◆ BRIEF ◆
All records after this line are to be returned verbatim.

[Opening LISTED ENTRIES section]

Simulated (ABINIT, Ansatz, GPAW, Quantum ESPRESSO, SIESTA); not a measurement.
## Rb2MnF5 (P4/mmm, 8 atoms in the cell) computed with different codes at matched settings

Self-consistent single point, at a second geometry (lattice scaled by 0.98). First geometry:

[Closing LISTED ENTRIES section]

◆ REPLY ◆
Simulated (ABINIT, Ansatz, GPAW, Quantum ESPRESSO, SIESTA); not a measurement.
## Rb2MnF5 (P4/mmm, 8 atoms in the cell) computed with different codes at matched settings

Self-consistent single point, at a second geometry (lattice scaled by 0.98). First geometry:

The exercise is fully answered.